Assigned task = The answer must be an exact transcription of every record.

Top of Dataset records
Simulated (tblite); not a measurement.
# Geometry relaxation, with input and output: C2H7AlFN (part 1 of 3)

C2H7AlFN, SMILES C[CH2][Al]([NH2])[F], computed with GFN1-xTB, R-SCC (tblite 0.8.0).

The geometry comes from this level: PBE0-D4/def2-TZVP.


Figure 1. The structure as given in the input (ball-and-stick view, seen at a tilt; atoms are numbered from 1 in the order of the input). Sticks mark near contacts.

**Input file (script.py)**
Bottom of Dataset records

Result =
Simulated (tblite); not a measurement.
# Geometry relaxation, with input and output: C2H7AlFN (part 1 of 3)

C2H7AlFN, SMILES C[CH2][Al]([NH2])[F], computed with GFN1-xTB, R-SCC (tblite 0.8.0).

The geometry comes from this level: PBE0-D4/def2-TZVP.


Figure 1. The structure as given in the input (ball-and-stick view, seen at a tilt; atoms are numbered from 1 in the order of the input). Sticks mark near contacts.

**Input file (script.py)**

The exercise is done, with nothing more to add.